_ _ _ _ _ _ _
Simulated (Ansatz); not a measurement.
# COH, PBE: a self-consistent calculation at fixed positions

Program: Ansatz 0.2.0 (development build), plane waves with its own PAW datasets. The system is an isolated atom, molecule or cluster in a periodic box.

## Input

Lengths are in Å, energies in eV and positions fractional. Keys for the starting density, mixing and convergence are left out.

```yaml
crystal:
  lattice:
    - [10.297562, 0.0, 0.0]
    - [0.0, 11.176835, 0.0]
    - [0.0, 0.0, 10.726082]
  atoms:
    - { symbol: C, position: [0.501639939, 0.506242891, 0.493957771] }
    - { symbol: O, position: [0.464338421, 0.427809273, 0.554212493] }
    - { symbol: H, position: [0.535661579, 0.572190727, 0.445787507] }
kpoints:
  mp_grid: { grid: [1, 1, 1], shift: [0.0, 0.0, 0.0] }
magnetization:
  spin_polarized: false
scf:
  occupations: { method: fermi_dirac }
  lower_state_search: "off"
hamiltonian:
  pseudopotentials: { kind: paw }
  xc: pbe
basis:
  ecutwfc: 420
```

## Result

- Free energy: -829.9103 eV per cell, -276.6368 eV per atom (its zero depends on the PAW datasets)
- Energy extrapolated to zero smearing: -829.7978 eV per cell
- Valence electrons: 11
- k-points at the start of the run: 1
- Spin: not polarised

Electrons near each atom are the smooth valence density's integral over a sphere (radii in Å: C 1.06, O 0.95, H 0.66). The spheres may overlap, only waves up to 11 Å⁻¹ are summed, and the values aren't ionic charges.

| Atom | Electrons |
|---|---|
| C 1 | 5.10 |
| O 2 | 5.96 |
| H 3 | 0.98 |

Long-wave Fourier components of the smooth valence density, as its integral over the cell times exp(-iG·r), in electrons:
_ _ _ _ _ _ _

## Task item
Set down, word for word, each line from the top of the records above through the line with "- Free energy: -829.9103".

## Exercise result
Simulated (Ansatz); not a measurement.
# COH, PBE: a self-consistent calculation at fixed positions

Program: Ansatz 0.2.0 (development build), plane waves with its own PAW datasets. The system is an isolated atom, molecule or cluster in a periodic box.

## Input

Lengths are in Å, energies in eV and positions fractional. Keys for the starting density, mixing and convergence are left out.

```yaml
crystal:
  lattice:
    - [10.297562, 0.0, 0.0]
    - [0.0, 11.176835, 0.0]
    - [0.0, 0.0, 10.726082]
  atoms:
    - { symbol: C, position: [0.501639939, 0.506242891, 0.493957771] }
    - { symbol: O, position: [0.464338421, 0.427809273, 0.554212493] }
    - { symbol: H, position: [0.535661579, 0.572190727, 0.445787507] }
kpoints:
  mp_grid: { grid: [1, 1, 1], shift: [0.0, 0.0, 0.0] }
magnetization:
  spin_polarized: false
scf:
  occupations: { method: fermi_dirac }
  lower_state_search: "off"
hamiltonian:
  pseudopotentials: { kind: paw }
  xc: pbe
basis:
  ecutwfc: 420
```

## Result

- Free energy: -829.9103 eV per cell, -276.6368 eV per atom (its zero depends on the PAW datasets)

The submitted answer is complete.